DATA FOR REVIEW =

════════════════════

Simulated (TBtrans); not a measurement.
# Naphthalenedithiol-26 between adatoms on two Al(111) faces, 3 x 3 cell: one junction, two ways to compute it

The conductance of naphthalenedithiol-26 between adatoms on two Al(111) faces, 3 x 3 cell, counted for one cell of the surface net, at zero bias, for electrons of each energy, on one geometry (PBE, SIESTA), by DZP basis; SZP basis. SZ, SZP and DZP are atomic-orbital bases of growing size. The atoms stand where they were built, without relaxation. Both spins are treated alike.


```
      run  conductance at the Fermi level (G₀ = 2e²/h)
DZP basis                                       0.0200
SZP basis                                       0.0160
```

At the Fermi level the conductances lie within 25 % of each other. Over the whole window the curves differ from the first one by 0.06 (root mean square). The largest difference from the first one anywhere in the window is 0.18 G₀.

════════════════════

WORK TASK = Please set down all of the records exactly.

RESPONSE BOX =
Simulated (TBtrans); not a measurement.
# Naphthalenedithiol-26 between adatoms on two Al(111) faces, 3 x 3 cell: one junction, two ways to compute it

The conductance of naphthalenedithiol-26 between adatoms on two Al(111) faces, 3 x 3 cell, counted for one cell of the surface net, at zero bias, for electrons of each energy, on one geometry (PBE, SIESTA), by DZP basis; SZP basis. SZ, SZP and DZP are atomic-orbital bases of growing size. The atoms stand where they were built, without relaxation. Both spins are treated alike.


```
      run  conductance at the Fermi level (G₀ = 2e²/h)
DZP basis                                       0.0200
SZP basis                                       0.0160
```

At the Fermi level the conductances lie within 25 % of each other. Over the whole window the curves differ from the first one by 0.06 (root mean square). The largest difference from the first one anywhere in the window is 0.18 G₀.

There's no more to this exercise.